Every entry should be returned exactly. Omit none of them.

BEGIN Information given

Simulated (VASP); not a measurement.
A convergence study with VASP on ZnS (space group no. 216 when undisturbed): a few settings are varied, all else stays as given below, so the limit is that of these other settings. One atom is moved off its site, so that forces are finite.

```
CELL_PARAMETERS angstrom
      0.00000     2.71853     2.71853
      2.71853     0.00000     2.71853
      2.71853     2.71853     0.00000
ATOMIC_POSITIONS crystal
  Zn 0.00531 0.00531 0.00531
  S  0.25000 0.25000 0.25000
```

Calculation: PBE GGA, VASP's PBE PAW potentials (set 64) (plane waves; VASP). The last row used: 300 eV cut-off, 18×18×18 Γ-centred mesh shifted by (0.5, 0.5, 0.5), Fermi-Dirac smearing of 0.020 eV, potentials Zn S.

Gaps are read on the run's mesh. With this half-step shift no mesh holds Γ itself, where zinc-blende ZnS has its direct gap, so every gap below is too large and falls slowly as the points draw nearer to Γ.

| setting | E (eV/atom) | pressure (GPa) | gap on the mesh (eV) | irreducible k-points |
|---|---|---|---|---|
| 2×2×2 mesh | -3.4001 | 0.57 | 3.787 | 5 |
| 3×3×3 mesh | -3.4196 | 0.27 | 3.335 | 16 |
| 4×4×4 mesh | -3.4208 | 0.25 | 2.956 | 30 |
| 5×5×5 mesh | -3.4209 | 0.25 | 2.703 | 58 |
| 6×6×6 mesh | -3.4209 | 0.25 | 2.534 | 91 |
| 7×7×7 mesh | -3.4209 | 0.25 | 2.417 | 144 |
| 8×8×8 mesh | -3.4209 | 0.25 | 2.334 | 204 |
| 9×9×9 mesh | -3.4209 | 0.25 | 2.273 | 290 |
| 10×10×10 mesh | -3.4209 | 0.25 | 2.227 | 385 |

END Information given

Task result —
Simulated (VASP); not a measurement.
A convergence study with VASP on ZnS (space group no. 216 when undisturbed): a few settings are varied, all else stays as given below, so the limit is that of these other settings. One atom is moved off its site, so that forces are finite.

```
CELL_PARAMETERS angstrom
      0.00000     2.71853     2.71853
      2.71853     0.00000     2.71853
      2.71853     2.71853     0.00000
ATOMIC_POSITIONS crystal
  Zn 0.00531 0.00531 0.00531
  S  0.25000 0.25000 0.25000
```

Calculation: PBE GGA, VASP's PBE PAW potentials (set 64) (plane waves; VASP). The last row used: 300 eV cut-off, 18×18×18 Γ-centred mesh shifted by (0.5, 0.5, 0.5), Fermi-Dirac smearing of 0.020 eV, potentials Zn S.

Gaps are read on the run's mesh. With this half-step shift no mesh holds Γ itself, where zinc-blende ZnS has its direct gap, so every gap below is too large and falls slowly as the points draw nearer to Γ.

| setting | E (eV/atom) | pressure (GPa) | gap on the mesh (eV) | irreducible k-points |
|---|---|---|---|---|
| 2×2×2 mesh | -3.4001 | 0.57 | 3.787 | 5 |
| 3×3×3 mesh | -3.4196 | 0.27 | 3.335 | 16 |
| 4×4×4 mesh | -3.4208 | 0.25 | 2.956 | 30 |
| 5×5×5 mesh | -3.4209 | 0.25 | 2.703 | 58 |
| 6×6×6 mesh | -3.4209 | 0.25 | 2.534 | 91 |
| 7×7×7 mesh | -3.4209 | 0.25 | 2.417 | 144 |
| 8×8×8 mesh | -3.4209 | 0.25 | 2.334 | 204 |
| 9×9×9 mesh | -3.4209 | 0.25 | 2.273 | 290 |
| 10×10×10 mesh | -3.4209 | 0.25 | 2.227 | 385 |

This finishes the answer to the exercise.